[ACTIVITY]
Going from the top of the data below, give again each line through the one containing "## Run 1: Mo Kα (mean) X-rays, λ = 0.71073 Å", both ends kept.

[DATA EXTRACTS]
··········
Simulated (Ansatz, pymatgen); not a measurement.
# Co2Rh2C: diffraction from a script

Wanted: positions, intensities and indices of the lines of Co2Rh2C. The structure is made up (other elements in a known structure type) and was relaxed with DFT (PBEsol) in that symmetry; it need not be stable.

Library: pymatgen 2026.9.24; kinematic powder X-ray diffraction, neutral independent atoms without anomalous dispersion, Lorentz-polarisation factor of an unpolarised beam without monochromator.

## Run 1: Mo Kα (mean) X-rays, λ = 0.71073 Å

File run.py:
··········

[RESPONSE BOX]
Simulated (Ansatz, pymatgen); not a measurement.
# Co2Rh2C: diffraction from a script

Wanted: positions, intensities and indices of the lines of Co2Rh2C. The structure is made up (other elements in a known structure type) and was relaxed with DFT (PBEsol) in that symmetry; it need not be stable.

Library: pymatgen 2026.9.24; kinematic powder X-ray diffraction, neutral independent atoms without anomalous dispersion, Lorentz-polarisation factor of an unpolarised beam without monochromator.

## Run 1: Mo Kα (mean) X-rays, λ = 0.71073 Å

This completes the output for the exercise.